* Action item *
Output a verbatim copy of the data, cut off after the line that contains "# Which site?".

* Data provided *
= = = = =
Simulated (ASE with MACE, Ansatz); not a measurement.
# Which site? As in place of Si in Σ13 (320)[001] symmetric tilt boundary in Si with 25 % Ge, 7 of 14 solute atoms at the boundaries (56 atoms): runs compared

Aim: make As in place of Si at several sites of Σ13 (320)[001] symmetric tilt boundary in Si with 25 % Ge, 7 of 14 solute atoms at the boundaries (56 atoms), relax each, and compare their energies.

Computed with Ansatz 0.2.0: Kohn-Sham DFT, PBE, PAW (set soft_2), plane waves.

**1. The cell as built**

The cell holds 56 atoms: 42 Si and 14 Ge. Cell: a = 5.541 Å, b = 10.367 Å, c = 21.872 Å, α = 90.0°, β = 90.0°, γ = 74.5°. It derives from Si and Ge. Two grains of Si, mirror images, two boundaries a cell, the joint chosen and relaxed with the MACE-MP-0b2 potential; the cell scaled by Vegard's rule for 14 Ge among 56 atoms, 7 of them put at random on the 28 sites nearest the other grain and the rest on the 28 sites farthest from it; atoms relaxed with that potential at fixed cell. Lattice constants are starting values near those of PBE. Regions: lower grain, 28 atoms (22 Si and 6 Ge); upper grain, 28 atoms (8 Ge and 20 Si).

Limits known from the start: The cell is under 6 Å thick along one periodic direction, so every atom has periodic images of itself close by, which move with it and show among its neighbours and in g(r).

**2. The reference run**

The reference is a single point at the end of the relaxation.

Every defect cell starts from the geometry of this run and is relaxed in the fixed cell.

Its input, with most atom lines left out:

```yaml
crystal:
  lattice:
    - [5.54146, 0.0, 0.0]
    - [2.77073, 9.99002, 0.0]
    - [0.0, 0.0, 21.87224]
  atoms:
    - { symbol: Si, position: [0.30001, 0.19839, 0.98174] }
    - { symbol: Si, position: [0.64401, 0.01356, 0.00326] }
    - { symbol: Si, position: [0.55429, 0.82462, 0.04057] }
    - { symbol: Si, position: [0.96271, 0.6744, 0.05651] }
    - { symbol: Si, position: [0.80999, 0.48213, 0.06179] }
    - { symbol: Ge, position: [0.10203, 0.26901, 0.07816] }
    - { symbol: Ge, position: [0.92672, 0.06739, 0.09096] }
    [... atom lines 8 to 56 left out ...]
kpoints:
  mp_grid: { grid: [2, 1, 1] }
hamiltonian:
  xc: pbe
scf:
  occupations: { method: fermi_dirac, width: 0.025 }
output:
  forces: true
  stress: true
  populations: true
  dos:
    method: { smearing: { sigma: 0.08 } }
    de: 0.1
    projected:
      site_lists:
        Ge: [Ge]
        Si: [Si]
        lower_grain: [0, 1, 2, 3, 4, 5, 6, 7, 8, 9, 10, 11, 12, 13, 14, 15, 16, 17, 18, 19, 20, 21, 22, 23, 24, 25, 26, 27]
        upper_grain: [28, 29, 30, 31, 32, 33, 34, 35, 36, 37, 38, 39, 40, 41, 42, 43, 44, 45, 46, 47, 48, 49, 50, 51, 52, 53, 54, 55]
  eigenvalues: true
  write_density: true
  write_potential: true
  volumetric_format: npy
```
= = = = =

* Exercise answer *
Simulated (ASE with MACE, Ansatz); not a measurement.
# Which site? As in place of Si in Σ13 (320)[001] symmetric tilt boundary in Si with 25 % Ge, 7 of 14 solute atoms at the boundaries (56 atoms): runs compared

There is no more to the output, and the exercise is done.